◆ **WORK REQUEST**: Exactly the lines from the opening of the records through the line containing "10.807 | -13.2 | 0.00 |" should be copied, with both included.

◆ **DATA PROVIDED**:
★ ★ ★ ★ ★
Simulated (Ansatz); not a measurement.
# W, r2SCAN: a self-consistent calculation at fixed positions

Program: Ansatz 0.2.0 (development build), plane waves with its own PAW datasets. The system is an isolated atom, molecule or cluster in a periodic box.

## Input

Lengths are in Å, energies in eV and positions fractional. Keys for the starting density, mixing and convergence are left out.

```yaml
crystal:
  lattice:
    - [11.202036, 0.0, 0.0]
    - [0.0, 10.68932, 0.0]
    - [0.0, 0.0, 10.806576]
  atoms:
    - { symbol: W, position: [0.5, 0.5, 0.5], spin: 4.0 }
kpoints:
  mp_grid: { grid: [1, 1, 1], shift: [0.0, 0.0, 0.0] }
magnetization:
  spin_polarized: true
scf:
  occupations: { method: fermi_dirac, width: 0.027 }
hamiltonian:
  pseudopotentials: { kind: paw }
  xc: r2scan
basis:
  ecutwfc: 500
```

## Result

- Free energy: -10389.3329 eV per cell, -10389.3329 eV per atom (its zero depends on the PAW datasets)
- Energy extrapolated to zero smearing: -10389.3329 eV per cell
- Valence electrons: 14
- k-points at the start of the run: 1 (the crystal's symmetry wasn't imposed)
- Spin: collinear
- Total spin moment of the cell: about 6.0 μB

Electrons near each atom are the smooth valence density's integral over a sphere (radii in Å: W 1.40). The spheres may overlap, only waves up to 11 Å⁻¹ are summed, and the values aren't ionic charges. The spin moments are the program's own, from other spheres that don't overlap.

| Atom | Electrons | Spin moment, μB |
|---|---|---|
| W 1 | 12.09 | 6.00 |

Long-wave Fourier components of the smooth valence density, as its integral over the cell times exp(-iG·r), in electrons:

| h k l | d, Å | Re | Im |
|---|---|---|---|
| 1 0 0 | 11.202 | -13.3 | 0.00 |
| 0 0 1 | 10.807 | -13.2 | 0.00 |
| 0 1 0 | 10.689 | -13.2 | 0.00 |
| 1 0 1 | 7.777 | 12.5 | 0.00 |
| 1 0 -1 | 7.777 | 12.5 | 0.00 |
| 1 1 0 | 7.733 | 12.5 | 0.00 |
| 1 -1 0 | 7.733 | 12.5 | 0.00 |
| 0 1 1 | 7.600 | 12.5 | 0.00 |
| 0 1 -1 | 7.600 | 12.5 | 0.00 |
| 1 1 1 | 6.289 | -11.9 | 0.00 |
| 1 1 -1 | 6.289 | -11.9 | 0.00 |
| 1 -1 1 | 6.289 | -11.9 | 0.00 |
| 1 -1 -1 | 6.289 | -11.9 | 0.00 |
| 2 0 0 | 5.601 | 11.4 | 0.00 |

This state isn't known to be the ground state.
★ ★ ★ ★ ★

◆ **YOUR SOLUTION**:
Simulated (Ansatz); not a measurement.
# W, r2SCAN: a self-consistent calculation at fixed positions

Program: Ansatz 0.2.0 (development build), plane waves with its own PAW datasets. The system is an isolated atom, molecule or cluster in a periodic box.

## Input

Lengths are in Å, energies in eV and positions fractional. Keys for the starting density, mixing and convergence are left out.

```yaml
crystal:
  lattice:
    - [11.202036, 0.0, 0.0]
    - [0.0, 10.68932, 0.0]
    - [0.0, 0.0, 10.806576]
  atoms:
    - { symbol: W, position: [0.5, 0.5, 0.5], spin: 4.0 }
kpoints:
  mp_grid: { grid: [1, 1, 1], shift: [0.0, 0.0, 0.0] }
magnetization:
  spin_polarized: true
scf:
  occupations: { method: fermi_dirac, width: 0.027 }
hamiltonian:
  pseudopotentials: { kind: paw }
  xc: r2scan
basis:
  ecutwfc: 500
```

## Result

- Free energy: -10389.3329 eV per cell, -10389.3329 eV per atom (its zero depends on the PAW datasets)
- Energy extrapolated to zero smearing: -10389.3329 eV per cell
- Valence electrons: 14
- k-points at the start of the run: 1 (the crystal's symmetry wasn't imposed)
- Spin: collinear
- Total spin moment of the cell: about 6.0 μB

Electrons near each atom are the smooth valence density's integral over a sphere (radii in Å: W 1.40). The spheres may overlap, only waves up to 11 Å⁻¹ are summed, and the values aren't ionic charges. The spin moments are the program's own, from other spheres that don't overlap.

| Atom | Electrons | Spin moment, μB |
|---|---|---|
| W 1 | 12.09 | 6.00 |

Long-wave Fourier components of the smooth valence density, as its integral over the cell times exp(-iG·r), in electrons:

| h k l | d, Å | Re | Im |
|---|---|---|---|
| 1 0 0 | 11.202 | -13.3 | 0.00 |
| 0 0 1 | 10.807 | -13.2 | 0.00 |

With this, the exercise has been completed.